REQUIRED ACTION:
Return, in their exact form, the lines that lie between the start of the data below and the line containing "It takes space", with both ends included.

====
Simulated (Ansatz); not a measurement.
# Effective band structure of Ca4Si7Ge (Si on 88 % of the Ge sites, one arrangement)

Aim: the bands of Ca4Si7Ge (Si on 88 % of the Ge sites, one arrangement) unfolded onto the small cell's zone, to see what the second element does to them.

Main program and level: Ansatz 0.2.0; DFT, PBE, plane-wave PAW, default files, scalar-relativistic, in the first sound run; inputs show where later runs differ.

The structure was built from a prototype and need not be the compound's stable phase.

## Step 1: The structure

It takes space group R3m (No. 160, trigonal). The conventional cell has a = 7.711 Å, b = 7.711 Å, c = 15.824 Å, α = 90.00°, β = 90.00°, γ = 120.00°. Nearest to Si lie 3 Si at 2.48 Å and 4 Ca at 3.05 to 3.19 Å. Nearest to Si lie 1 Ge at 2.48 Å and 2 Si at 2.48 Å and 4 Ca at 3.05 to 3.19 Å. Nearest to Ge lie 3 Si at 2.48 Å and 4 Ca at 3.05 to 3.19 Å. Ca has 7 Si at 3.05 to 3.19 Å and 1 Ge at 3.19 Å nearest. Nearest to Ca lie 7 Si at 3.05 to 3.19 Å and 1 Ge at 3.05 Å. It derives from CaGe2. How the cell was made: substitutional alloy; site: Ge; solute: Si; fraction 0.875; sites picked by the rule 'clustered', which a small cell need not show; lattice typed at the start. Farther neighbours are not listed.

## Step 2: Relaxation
====

ANSWER SECTION:
Simulated (Ansatz); not a measurement.
# Effective band structure of Ca4Si7Ge (Si on 88 % of the Ge sites, one arrangement)

Aim: the bands of Ca4Si7Ge (Si on 88 % of the Ge sites, one arrangement) unfolded onto the small cell's zone, to see what the second element does to them.

Main program and level: Ansatz 0.2.0; DFT, PBE, plane-wave PAW, default files, scalar-relativistic, in the first sound run; inputs show where later runs differ.

The structure was built from a prototype and need not be the compound's stable phase.

## Step 1: The structure

It takes space group R3m (No. 160, trigonal). The conventional cell has a = 7.711 Å, b = 7.711 Å, c = 15.824 Å, α = 90.00°, β = 90.00°, γ = 120.00°. Nearest to Si lie 3 Si at 2.48 Å and 4 Ca at 3.05 to 3.19 Å. Nearest to Si lie 1 Ge at 2.48 Å and 2 Si at 2.48 Å and 4 Ca at 3.05 to 3.19 Å. Nearest to Ge lie 3 Si at 2.48 Å and 4 Ca at 3.05 to 3.19 Å. Ca has 7 Si at 3.05 to 3.19 Å and 1 Ge at 3.19 Å nearest. Nearest to Ca lie 7 Si at 3.05 to 3.19 Å and 1 Ge at 3.05 Å. It derives from CaGe2. How the cell was made: substitutional alloy; site: Ge; solute: Si; fraction 0.875; sites picked by the rule 'clustered', which a small cell need not show; lattice typed at the start. Farther neighbours are not listed.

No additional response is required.